◆ REQUIREMENT ◆
All lines from the opening of the data to the line containing "So far. Step" must be returned unchanged, and only those lines.

◆ DATA SHOWN ◆
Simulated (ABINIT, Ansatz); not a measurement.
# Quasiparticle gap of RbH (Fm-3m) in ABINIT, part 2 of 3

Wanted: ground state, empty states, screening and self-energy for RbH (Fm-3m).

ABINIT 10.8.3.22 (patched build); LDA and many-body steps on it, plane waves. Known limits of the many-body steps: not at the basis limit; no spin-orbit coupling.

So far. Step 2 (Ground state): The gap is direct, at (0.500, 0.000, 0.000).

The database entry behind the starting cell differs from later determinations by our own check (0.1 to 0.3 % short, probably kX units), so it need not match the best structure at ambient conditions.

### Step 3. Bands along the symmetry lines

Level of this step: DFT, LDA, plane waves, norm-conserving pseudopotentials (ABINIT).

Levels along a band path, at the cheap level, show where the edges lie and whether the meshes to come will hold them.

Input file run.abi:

◆ RESPONSE ◆
Simulated (ABINIT, Ansatz); not a measurement.
# Quasiparticle gap of RbH (Fm-3m) in ABINIT, part 2 of 3

Wanted: ground state, empty states, screening and self-energy for RbH (Fm-3m).

ABINIT 10.8.3.22 (patched build); LDA and many-body steps on it, plane waves. Known limits of the many-body steps: not at the basis limit; no spin-orbit coupling.

So far. Step 2 (Ground state): The gap is direct, at (0.500, 0.000, 0.000).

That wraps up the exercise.